## Action item
Return the listing below character for character.

** Records supplied follows **

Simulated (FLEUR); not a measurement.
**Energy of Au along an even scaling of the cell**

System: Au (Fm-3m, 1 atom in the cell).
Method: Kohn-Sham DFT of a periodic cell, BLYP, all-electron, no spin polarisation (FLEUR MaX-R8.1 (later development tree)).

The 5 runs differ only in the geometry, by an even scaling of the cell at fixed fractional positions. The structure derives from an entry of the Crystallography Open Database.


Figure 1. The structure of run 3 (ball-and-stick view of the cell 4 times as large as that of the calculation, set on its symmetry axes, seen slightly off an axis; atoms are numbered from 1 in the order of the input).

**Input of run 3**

** End of Records supplied **

## Result
Simulated (FLEUR); not a measurement.
**Energy of Au along an even scaling of the cell**

System: Au (Fm-3m, 1 atom in the cell).
Method: Kohn-Sham DFT of a periodic cell, BLYP, all-electron, no spin polarisation (FLEUR MaX-R8.1 (later development tree)).

The 5 runs differ only in the geometry, by an even scaling of the cell at fixed fractional positions. The structure derives from an entry of the Crystallography Open Database.


Figure 1. The structure of run 3 (ball-and-stick view of the cell 4 times as large as that of the calculation, set on its symmetry axes, seen slightly off an axis; atoms are numbered from 1 in the order of the input).

**Input of run 3**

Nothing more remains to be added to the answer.